Requirement. From the entries below, transcribe exactly the lines between the line holding "0.2500 | 0.2500 |" and the line holding "The PBEsol relaxation", inclusive; skip all other lines.

Supplied information.
------------------------------------
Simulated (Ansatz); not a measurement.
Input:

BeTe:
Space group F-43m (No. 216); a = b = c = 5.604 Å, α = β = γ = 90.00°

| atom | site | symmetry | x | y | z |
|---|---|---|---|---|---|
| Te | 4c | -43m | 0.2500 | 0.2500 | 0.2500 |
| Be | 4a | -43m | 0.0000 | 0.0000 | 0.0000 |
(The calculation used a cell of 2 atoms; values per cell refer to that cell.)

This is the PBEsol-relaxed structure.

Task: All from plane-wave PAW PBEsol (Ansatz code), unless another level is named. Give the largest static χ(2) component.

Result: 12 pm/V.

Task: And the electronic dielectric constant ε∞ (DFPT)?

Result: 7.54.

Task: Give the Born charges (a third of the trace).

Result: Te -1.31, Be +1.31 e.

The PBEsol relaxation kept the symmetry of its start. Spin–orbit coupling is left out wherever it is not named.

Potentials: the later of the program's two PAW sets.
------------------------------------

Response.
| Te | 4c | -43m | 0.2500 | 0.2500 | 0.2500 |
| Be | 4a | -43m | 0.0000 | 0.0000 | 0.0000 |
(The calculation used a cell of 2 atoms; values per cell refer to that cell.)

This is the PBEsol-relaxed structure.

Task: All from plane-wave PAW PBEsol (Ansatz code), unless another level is named. Give the largest static χ(2) component.

Result: 12 pm/V.

Task: And the electronic dielectric constant ε∞ (DFPT)?

Result: 7.54.

Task: Give the Born charges (a third of the trace).

Result: Te -1.31, Be +1.31 e.

The PBEsol relaxation kept the symmetry of its start. Spin–orbit coupling is left out wherever it is not named.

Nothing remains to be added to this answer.